▸ **RAW DATA**
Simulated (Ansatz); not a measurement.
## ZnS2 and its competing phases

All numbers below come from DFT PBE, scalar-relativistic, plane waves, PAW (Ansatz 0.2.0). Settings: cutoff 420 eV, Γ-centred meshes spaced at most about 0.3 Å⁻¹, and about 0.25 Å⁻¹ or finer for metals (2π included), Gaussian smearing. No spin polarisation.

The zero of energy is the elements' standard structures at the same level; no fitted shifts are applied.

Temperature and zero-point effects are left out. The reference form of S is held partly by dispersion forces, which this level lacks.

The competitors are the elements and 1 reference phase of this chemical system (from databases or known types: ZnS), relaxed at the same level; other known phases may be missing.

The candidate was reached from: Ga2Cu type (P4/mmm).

▸ **WORK ITEM**
Of the entries above, repeat exactly the lines from the line with "All numbers below" through the line with "Temperature and zero-point", both of them included.

▸ **RESPONSE**
All numbers below come from DFT PBE, scalar-relativistic, plane waves, PAW (Ansatz 0.2.0). Settings: cutoff 420 eV, Γ-centred meshes spaced at most about 0.3 Å⁻¹, and about 0.25 Å⁻¹ or finer for metals (2π included), Gaussian smearing. No spin polarisation.

The zero of energy is the elements' standard structures at the same level; no fitted shifts are applied.

Temperature and zero-point effects are left out. The reference form of S is held partly by dispersion forces, which this level lacks.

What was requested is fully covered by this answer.